▸ **Work request**
Return each entry exactly, so that nothing in the data differs from the original.

▸ **Data provided**

================

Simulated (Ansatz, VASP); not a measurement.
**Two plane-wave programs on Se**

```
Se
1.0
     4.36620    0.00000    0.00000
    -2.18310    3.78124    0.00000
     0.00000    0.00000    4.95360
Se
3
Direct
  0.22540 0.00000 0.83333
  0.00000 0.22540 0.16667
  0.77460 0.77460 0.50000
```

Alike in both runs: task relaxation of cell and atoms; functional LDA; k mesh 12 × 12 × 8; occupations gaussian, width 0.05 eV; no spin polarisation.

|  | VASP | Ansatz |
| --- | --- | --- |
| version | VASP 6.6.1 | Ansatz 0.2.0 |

================

▸ **Solution**
Simulated (Ansatz, VASP); not a measurement.
**Two plane-wave programs on Se**

```
Se
1.0
     4.36620    0.00000    0.00000
    -2.18310    3.78124    0.00000
     0.00000    0.00000    4.95360
Se
3
Direct
  0.22540 0.00000 0.83333
  0.00000 0.22540 0.16667
  0.77460 0.77460 0.50000
```

Alike in both runs: task relaxation of cell and atoms; functional LDA; k mesh 12 × 12 × 8; occupations gaussian, width 0.05 eV; no spin polarisation.

|  | VASP | Ansatz |
| --- | --- | --- |
| version | VASP 6.6.1 | Ansatz 0.2.0 |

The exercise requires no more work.